* ACTIVITY
Take the material below and reproduce, word for word, only the lines from the line with "Question: Fit the" through the line with "Question: One run, at".

* RECORDS PROVIDED
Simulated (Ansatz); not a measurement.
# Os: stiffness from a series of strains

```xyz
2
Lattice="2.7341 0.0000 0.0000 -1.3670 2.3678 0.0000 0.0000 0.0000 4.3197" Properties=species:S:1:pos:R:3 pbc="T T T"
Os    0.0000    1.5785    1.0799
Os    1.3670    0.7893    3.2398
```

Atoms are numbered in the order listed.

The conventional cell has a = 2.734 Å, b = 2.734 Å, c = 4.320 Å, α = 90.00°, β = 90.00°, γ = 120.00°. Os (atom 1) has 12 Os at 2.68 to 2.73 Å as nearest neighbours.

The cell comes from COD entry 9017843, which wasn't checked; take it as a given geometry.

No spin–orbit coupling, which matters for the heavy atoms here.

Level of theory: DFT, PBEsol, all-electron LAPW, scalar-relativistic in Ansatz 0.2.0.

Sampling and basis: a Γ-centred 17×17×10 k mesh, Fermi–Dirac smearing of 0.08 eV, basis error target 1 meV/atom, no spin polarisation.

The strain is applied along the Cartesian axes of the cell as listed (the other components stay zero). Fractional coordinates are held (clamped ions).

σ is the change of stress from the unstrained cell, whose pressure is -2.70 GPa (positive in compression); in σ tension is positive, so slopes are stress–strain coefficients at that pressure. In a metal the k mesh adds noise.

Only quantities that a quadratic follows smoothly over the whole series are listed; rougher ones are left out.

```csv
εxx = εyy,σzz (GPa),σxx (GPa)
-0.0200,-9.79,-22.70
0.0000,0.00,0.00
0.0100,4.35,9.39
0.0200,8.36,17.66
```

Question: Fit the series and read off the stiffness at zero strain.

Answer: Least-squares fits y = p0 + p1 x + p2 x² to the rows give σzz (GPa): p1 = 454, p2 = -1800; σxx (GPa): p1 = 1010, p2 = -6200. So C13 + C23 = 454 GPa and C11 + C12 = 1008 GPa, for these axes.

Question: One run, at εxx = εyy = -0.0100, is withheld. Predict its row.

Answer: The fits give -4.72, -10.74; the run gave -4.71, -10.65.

* RESULT
Question: Fit the series and read off the stiffness at zero strain.

Answer: Least-squares fits y = p0 + p1 x + p2 x² to the rows give σzz (GPa): p1 = 454, p2 = -1800; σxx (GPa): p1 = 1010, p2 = -6200. So C13 + C23 = 454 GPa and C11 + C12 = 1008 GPa, for these axes.

Question: One run, at εxx = εyy = -0.0100, is withheld. Predict its row.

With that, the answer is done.